** Exercise **
Could you restate word for word every line of the records below, from the first one to the one holding "spin polarisation |"?

----------

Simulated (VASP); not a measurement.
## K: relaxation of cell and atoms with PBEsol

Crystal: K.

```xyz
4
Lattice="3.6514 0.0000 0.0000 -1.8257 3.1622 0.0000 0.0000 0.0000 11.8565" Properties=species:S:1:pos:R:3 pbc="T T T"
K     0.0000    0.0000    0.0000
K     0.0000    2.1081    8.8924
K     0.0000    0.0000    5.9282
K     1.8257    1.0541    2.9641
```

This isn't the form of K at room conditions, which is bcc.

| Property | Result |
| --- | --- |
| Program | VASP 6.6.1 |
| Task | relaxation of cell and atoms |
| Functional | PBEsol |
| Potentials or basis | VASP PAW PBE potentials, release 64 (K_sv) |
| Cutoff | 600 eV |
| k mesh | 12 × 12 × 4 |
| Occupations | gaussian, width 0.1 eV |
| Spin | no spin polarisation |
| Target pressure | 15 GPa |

----------

** Problem solution **
Simulated (VASP); not a measurement.
## K: relaxation of cell and atoms with PBEsol

Crystal: K.

```xyz
4
Lattice="3.6514 0.0000 0.0000 -1.8257 3.1622 0.0000 0.0000 0.0000 11.8565" Properties=species:S:1:pos:R:3 pbc="T T T"
K     0.0000    0.0000    0.0000
K     0.0000    2.1081    8.8924
K     0.0000    0.0000    5.9282
K     1.8257    1.0541    2.9641
```

This isn't the form of K at room conditions, which is bcc.

| Property | Result |
| --- | --- |
| Program | VASP 6.6.1 |
| Task | relaxation of cell and atoms |
| Functional | PBEsol |
| Potentials or basis | VASP PAW PBE potentials, release 64 (K_sv) |
| Cutoff | 600 eV |
| k mesh | 12 × 12 × 4 |
| Occupations | gaussian, width 0.1 eV |
| Spin | no spin polarisation |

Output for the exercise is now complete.